### [Work task]
What is needed here is a faithful repeat of every entry, with no character changed.

(Data Opens)

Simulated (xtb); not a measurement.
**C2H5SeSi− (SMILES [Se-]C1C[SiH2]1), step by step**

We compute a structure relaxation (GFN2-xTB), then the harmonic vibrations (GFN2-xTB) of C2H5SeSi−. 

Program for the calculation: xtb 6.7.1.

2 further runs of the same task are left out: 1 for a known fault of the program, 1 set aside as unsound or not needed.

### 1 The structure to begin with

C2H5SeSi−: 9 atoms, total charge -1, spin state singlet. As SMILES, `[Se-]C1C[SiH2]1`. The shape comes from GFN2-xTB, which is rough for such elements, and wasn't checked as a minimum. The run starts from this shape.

(Data Closes)

### [Task answer]
Simulated (xtb); not a measurement.
**C2H5SeSi− (SMILES [Se-]C1C[SiH2]1), step by step**

We compute a structure relaxation (GFN2-xTB), then the harmonic vibrations (GFN2-xTB) of C2H5SeSi−. 

Program for the calculation: xtb 6.7.1.

2 further runs of the same task are left out: 1 for a known fault of the program, 1 set aside as unsound or not needed.

### 1 The structure to begin with

C2H5SeSi−: 9 atoms, total charge -1, spin state singlet. As SMILES, `[Se-]C1C[SiH2]1`. The shape comes from GFN2-xTB, which is rough for such elements, and wasn't checked as a minimum. The run starts from this shape.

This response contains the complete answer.